(Entries provided Opens)

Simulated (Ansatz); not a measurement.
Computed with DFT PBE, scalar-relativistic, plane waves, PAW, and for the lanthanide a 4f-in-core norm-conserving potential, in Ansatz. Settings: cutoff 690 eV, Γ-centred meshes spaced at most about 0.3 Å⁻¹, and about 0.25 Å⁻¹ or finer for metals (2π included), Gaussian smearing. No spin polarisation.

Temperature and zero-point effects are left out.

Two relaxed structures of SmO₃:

(Entries provided Closes)

Every line above is to be duplicated exactly as shown.

*Your response*:
Simulated (Ansatz); not a measurement.
Computed with DFT PBE, scalar-relativistic, plane waves, PAW, and for the lanthanide a 4f-in-core norm-conserving potential, in Ansatz. Settings: cutoff 690 eV, Γ-centred meshes spaced at most about 0.3 Å⁻¹, and about 0.25 Å⁻¹ or finer for metals (2π included), Gaussian smearing. No spin polarisation.

Temperature and zero-point effects are left out.

Two relaxed structures of SmO₃:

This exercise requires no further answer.